● ● ● ● ● ● ●

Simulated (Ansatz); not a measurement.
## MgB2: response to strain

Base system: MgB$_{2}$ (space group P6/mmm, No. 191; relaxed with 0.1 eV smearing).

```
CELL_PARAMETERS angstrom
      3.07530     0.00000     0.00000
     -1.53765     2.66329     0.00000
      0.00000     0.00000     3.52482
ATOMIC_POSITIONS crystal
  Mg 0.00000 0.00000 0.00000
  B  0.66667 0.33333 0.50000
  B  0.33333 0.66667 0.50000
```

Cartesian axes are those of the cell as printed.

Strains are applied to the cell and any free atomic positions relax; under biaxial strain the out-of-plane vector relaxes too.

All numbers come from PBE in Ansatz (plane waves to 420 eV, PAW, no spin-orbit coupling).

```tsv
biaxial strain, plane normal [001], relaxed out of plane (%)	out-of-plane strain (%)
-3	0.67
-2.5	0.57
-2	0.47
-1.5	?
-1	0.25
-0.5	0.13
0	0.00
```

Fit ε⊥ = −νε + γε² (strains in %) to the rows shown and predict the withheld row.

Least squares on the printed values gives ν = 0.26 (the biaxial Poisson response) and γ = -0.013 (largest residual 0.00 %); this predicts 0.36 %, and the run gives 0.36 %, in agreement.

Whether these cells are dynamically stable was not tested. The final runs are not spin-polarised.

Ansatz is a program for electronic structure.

● ● ● ● ● ● ●

_Assigned task_
Repeat every line exactly, starting with the first line of the entries, and stop once the line containing "Whether these cells" has been given.

_Reply_
Simulated (Ansatz); not a measurement.
## MgB2: response to strain

Base system: MgB$_{2}$ (space group P6/mmm, No. 191; relaxed with 0.1 eV smearing).

```
CELL_PARAMETERS angstrom
      3.07530     0.00000     0.00000
     -1.53765     2.66329     0.00000
      0.00000     0.00000     3.52482
ATOMIC_POSITIONS crystal
  Mg 0.00000 0.00000 0.00000
  B  0.66667 0.33333 0.50000
  B  0.33333 0.66667 0.50000
```

Cartesian axes are those of the cell as printed.

Strains are applied to the cell and any free atomic positions relax; under biaxial strain the out-of-plane vector relaxes too.

All numbers come from PBE in Ansatz (plane waves to 420 eV, PAW, no spin-orbit coupling).

```tsv
biaxial strain, plane normal [001], relaxed out of plane (%)	out-of-plane strain (%)
-3	0.67
-2.5	0.57
-2	0.47
-1.5	?
-1	0.25
-0.5	0.13
0	0.00
```

Fit ε⊥ = −νε + γε² (strains in %) to the rows shown and predict the withheld row.

Least squares on the printed values gives ν = 0.26 (the biaxial Poisson response) and γ = -0.013 (largest residual 0.00 %); this predicts 0.36 %, and the run gives 0.36 %, in agreement.

Whether these cells are dynamically stable was not tested. The final runs are not spin-polarised.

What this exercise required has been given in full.